Excerpted records:
::::::

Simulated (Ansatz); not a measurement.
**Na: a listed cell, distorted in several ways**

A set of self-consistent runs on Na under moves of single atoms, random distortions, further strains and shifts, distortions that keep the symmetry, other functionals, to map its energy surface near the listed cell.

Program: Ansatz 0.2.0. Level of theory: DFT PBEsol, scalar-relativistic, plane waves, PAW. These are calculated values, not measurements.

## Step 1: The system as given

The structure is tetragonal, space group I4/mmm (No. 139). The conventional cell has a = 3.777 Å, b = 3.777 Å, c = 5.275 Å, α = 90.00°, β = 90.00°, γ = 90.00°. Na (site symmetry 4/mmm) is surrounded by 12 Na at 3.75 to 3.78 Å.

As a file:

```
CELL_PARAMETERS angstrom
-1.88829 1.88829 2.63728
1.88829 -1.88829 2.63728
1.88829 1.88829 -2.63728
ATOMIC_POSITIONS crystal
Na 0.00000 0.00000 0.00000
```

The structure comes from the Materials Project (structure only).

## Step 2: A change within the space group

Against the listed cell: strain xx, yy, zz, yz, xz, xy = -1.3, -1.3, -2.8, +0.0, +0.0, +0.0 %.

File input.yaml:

::::::

Work request: Return exactly, please, the lines of the material from the first one down to and including the line where "in several ways**" appears.

Exercise answer:
Simulated (Ansatz); not a measurement.
**Na: a listed cell, distorted in several ways**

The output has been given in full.